EXTRACTED RECORDS below:

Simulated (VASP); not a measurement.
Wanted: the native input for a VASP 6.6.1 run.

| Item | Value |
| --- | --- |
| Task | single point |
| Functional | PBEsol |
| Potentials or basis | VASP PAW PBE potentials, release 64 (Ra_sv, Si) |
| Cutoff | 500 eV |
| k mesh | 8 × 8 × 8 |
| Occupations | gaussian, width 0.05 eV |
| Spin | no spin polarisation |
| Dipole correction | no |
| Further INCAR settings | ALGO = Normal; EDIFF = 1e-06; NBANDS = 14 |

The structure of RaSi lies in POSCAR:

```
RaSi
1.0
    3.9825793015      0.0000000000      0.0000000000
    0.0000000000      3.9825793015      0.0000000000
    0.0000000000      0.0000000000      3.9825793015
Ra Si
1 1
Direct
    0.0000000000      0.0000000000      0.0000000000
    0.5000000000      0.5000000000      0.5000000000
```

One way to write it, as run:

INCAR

End of EXTRACTED RECORDS.

**WORK ITEM:** Could you print every record above exactly as it appears?

**EXERCISE RESPONSE:**
Simulated (VASP); not a measurement.
Wanted: the native input for a VASP 6.6.1 run.

| Item | Value |
| --- | --- |
| Task | single point |
| Functional | PBEsol |
| Potentials or basis | VASP PAW PBE potentials, release 64 (Ra_sv, Si) |
| Cutoff | 500 eV |
| k mesh | 8 × 8 × 8 |
| Occupations | gaussian, width 0.05 eV |
| Spin | no spin polarisation |
| Dipole correction | no |
| Further INCAR settings | ALGO = Normal; EDIFF = 1e-06; NBANDS = 14 |

The structure of RaSi lies in POSCAR:

```
RaSi
1.0
    3.9825793015      0.0000000000      0.0000000000
    0.0000000000      3.9825793015      0.0000000000
    0.0000000000      0.0000000000      3.9825793015
Ra Si
1 1
Direct
    0.0000000000      0.0000000000      0.0000000000
    0.5000000000      0.5000000000      0.5000000000
```

One way to write it, as run:

INCAR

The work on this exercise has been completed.